» ASSIGNED TASK: Using the entries below, output each line exactly from the first through the one that contains "gap under pressure**".

/---

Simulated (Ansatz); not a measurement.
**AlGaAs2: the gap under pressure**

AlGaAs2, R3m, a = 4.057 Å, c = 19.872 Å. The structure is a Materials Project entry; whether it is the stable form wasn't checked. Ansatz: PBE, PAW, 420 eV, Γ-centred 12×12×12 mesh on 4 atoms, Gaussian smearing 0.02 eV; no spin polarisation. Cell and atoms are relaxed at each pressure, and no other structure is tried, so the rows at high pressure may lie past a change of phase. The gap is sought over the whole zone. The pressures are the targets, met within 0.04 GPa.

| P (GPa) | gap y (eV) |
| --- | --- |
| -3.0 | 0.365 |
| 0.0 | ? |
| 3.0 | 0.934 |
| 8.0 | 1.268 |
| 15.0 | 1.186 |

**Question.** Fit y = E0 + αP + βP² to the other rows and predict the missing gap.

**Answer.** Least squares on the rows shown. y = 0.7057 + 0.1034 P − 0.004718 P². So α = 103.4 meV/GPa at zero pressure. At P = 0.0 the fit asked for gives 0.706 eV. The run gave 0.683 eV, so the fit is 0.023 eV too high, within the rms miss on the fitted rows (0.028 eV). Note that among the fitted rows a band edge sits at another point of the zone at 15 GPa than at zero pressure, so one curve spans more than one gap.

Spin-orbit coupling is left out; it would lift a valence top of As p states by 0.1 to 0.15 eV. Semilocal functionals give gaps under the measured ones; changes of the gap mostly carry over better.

\---

» ANSWER SECTION:
Simulated (Ansatz); not a measurement.
**AlGaAs2: the gap under pressure**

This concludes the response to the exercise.